■ Provided data
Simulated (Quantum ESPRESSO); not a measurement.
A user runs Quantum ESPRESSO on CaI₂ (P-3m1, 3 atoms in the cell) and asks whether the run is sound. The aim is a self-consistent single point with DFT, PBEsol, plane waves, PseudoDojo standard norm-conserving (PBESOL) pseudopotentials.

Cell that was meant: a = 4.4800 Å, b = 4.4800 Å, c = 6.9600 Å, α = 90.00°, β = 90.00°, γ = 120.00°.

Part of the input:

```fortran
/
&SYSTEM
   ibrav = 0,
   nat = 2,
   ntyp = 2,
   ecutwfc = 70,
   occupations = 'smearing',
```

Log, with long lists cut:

■ Work order
Include the first line of the listing, the line with "A user runs", and every line between them, each repeated exactly, and output only those.

■ Answer space
Simulated (Quantum ESPRESSO); not a measurement.
A user runs Quantum ESPRESSO on CaI₂ (P-3m1, 3 atoms in the cell) and asks whether the run is sound. The aim is a self-consistent single point with DFT, PBEsol, plane waves, PseudoDojo standard norm-conserving (PBESOL) pseudopotentials.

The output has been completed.